======

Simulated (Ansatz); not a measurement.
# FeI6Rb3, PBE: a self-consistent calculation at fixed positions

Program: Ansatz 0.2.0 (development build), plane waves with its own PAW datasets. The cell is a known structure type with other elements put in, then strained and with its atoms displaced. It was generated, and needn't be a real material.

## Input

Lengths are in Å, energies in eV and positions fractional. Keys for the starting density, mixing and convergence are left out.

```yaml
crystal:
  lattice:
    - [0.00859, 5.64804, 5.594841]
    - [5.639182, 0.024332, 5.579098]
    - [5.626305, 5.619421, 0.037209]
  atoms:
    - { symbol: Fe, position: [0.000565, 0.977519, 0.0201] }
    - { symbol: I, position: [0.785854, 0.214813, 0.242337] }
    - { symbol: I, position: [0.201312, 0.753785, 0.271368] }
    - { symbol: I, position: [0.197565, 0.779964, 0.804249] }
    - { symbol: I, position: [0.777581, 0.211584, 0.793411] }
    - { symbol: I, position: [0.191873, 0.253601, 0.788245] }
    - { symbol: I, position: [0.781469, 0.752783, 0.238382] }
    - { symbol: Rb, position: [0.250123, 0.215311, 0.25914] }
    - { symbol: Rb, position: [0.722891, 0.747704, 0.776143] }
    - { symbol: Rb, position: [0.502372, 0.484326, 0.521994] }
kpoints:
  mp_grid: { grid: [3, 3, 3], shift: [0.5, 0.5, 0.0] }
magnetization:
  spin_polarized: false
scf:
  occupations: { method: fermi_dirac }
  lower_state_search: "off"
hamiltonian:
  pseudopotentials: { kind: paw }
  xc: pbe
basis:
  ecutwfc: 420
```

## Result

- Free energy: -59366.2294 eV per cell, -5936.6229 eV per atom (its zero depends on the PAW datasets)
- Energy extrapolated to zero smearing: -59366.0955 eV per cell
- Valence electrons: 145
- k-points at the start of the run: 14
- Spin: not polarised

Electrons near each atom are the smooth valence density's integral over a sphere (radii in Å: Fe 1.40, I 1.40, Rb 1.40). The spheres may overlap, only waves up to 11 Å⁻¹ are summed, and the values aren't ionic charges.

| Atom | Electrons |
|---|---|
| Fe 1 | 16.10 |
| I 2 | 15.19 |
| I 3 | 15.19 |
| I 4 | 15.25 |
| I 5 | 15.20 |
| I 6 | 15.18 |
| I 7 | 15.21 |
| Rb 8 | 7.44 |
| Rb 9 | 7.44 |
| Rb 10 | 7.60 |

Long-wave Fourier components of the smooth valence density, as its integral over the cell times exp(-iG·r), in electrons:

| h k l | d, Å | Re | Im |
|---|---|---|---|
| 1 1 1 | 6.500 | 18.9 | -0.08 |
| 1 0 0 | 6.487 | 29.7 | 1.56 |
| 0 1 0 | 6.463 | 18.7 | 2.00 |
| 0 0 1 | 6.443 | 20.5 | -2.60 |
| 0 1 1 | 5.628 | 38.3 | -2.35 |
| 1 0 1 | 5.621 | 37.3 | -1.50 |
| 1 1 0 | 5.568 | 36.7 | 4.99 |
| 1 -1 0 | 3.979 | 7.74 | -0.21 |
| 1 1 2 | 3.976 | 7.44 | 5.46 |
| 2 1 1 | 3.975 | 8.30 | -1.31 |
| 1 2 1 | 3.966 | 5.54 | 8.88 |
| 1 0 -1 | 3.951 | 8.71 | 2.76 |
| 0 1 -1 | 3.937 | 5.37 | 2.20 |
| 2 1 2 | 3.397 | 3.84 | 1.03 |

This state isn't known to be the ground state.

======

→ **Task item**
All lines from the first line of the listing above through the line containing "# FeI6Rb3, PBE: a" are to be retyped exactly. Leave out any other line.

→ **Answer box**
Simulated (Ansatz); not a measurement.
# FeI6Rb3, PBE: a self-consistent calculation at fixed positions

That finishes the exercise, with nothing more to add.